Requirement:
Exact copies of all the entries are required.

──────── Exercise data

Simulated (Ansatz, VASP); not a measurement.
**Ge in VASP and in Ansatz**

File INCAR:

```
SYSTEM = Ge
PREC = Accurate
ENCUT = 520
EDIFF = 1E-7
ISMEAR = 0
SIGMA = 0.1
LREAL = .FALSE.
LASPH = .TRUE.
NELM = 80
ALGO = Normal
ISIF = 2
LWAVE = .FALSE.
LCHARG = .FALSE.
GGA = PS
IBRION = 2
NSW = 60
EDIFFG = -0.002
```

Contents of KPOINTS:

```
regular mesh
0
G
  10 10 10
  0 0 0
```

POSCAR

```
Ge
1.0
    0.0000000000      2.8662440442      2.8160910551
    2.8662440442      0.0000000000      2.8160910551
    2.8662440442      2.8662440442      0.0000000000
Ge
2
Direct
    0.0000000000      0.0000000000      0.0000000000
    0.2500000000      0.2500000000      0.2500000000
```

────────────────

Written reply:
Simulated (Ansatz, VASP); not a measurement.
**Ge in VASP and in Ansatz**

File INCAR:

```
SYSTEM = Ge
PREC = Accurate
ENCUT = 520
EDIFF = 1E-7
ISMEAR = 0
SIGMA = 0.1
LREAL = .FALSE.
LASPH = .TRUE.
NELM = 80
ALGO = Normal
ISIF = 2
LWAVE = .FALSE.
LCHARG = .FALSE.
GGA = PS
IBRION = 2
NSW = 60
EDIFFG = -0.002
```

Contents of KPOINTS:

```
regular mesh
0
G
  10 10 10
  0 0 0
```

POSCAR

```
Ge
1.0
    0.0000000000      2.8662440442      2.8160910551
    2.8662440442      0.0000000000      2.8160910551
    2.8662440442      2.8662440442      0.0000000000
Ge
2
Direct
    0.0000000000      0.0000000000      0.0000000000
    0.2500000000      0.2500000000      0.2500000000
```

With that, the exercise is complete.